--- Task item ---
Return the lines below exactly as they appear, please, starting with the first and ending with the one that contains "Alike in both".

Top of Stored data
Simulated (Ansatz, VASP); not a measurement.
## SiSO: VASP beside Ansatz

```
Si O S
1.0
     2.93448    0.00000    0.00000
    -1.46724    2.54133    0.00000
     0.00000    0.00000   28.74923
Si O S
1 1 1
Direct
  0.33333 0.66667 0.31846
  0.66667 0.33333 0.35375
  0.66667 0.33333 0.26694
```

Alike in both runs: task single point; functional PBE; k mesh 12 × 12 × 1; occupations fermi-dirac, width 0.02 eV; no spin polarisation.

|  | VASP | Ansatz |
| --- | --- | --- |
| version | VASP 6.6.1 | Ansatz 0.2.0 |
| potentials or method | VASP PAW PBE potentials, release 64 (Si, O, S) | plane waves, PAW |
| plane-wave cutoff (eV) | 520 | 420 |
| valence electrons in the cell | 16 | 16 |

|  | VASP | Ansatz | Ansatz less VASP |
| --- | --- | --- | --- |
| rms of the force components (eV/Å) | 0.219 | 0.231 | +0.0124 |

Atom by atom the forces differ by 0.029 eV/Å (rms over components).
Bottom of Stored data

--- Expected answer ---
Simulated (Ansatz, VASP); not a measurement.
## SiSO: VASP beside Ansatz

```
Si O S
1.0
     2.93448    0.00000    0.00000
    -1.46724    2.54133    0.00000
     0.00000    0.00000   28.74923
Si O S
1 1 1
Direct
  0.33333 0.66667 0.31846
  0.66667 0.33333 0.35375
  0.66667 0.33333 0.26694
```

Alike in both runs: task single point; functional PBE; k mesh 12 × 12 × 1; occupations fermi-dirac, width 0.02 eV; no spin polarisation.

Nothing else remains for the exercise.